Task item - Your task is to repeat the entries exactly from their first line through the line with "The potential energy", and to stop there.

◆ ◆ ◆ ◆ ◆ ◆ ◆

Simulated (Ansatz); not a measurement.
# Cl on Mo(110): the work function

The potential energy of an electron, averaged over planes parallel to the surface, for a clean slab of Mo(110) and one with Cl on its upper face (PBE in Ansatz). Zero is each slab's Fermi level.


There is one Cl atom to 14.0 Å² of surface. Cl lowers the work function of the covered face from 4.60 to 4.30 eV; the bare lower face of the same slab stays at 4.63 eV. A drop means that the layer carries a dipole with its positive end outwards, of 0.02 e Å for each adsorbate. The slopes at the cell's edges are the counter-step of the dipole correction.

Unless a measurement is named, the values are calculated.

◆ ◆ ◆ ◆ ◆ ◆ ◆

Worked solution -
Simulated (Ansatz); not a measurement.
# Cl on Mo(110): the work function

The potential energy of an electron, averaged over planes parallel to the surface, for a clean slab of Mo(110) and one with Cl on its upper face (PBE in Ansatz). Zero is each slab's Fermi level.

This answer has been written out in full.